== Required action ==
Of the material below, only the lines from the line containing "-2.0 | 1.53 |" down to the line containing "6.0 | 11.91 |" belong in the answer, written out exactly.

== Recorded information ==
━━━━━━━━━━━━━━━━━━━━━━━━━━━━━━

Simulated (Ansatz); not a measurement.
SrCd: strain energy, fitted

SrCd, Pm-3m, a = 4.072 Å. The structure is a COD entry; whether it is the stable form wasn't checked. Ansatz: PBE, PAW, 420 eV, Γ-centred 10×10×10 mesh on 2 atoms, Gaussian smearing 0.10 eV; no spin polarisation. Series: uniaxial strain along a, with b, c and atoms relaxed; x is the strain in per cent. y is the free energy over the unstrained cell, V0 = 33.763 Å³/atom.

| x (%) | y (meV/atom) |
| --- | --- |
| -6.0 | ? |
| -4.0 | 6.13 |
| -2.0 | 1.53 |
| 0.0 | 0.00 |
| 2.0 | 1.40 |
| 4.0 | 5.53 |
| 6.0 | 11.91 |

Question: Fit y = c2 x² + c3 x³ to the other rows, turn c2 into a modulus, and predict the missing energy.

━━━━━━━━━━━━━━━━━━━━━━━━━━━━━━

== Task solution ==
| -2.0 | 1.53 |
| 0.0 | 0.00 |
| 2.0 | 1.40 |
| 4.0 | 5.53 |
| 6.0 | 11.91 |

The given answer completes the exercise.